> ACTION ITEM:
Begin with the first line of the entries below and reproduce each line exactly, ending with the line that holds "## Thermal motion".

*** Opening of PROVIDED INFORMATION ***

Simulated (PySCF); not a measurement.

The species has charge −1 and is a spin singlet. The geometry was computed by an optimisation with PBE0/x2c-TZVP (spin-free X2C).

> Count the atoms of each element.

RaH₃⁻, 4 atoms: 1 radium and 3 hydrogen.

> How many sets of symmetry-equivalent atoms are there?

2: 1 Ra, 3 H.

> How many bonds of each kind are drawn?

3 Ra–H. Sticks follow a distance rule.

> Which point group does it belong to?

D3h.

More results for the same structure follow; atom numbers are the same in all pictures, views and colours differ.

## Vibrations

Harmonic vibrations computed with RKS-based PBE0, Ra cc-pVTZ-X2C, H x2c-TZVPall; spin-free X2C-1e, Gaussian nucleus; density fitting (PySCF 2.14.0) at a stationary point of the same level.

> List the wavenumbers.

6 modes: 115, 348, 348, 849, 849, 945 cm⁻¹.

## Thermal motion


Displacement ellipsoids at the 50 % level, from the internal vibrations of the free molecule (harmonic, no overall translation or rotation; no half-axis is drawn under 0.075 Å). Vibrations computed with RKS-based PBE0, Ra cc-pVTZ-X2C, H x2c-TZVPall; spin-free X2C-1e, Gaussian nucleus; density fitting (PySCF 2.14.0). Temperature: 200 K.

*** Close of PROVIDED INFORMATION ***

> TASK RESULT:
Simulated (PySCF); not a measurement.

The species has charge −1 and is a spin singlet. The geometry was computed by an optimisation with PBE0/x2c-TZVP (spin-free X2C).

> Count the atoms of each element.

RaH₃⁻, 4 atoms: 1 radium and 3 hydrogen.

> How many sets of symmetry-equivalent atoms are there?

2: 1 Ra, 3 H.

> How many bonds of each kind are drawn?

3 Ra–H. Sticks follow a distance rule.

> Which point group does it belong to?

D3h.

More results for the same structure follow; atom numbers are the same in all pictures, views and colours differ.

## Vibrations

Harmonic vibrations computed with RKS-based PBE0, Ra cc-pVTZ-X2C, H x2c-TZVPall; spin-free X2C-1e, Gaussian nucleus; density fitting (PySCF 2.14.0) at a stationary point of the same level.

> List the wavenumbers.

6 modes: 115, 348, 348, 849, 849, 945 cm⁻¹.

## Thermal motion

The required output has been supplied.